* Data listing *
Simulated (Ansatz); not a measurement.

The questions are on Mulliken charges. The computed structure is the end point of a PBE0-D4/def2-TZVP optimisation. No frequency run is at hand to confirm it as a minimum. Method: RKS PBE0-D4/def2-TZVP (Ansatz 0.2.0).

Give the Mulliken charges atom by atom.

* Task item *
Retype all of the data word for word.

* Written solution *
Simulated (Ansatz); not a measurement.

The questions are on Mulliken charges. The computed structure is the end point of a PBE0-D4/def2-TZVP optimisation. No frequency run is at hand to confirm it as a minimum. Method: RKS PBE0-D4/def2-TZVP (Ansatz 0.2.0).

Give the Mulliken charges atom by atom.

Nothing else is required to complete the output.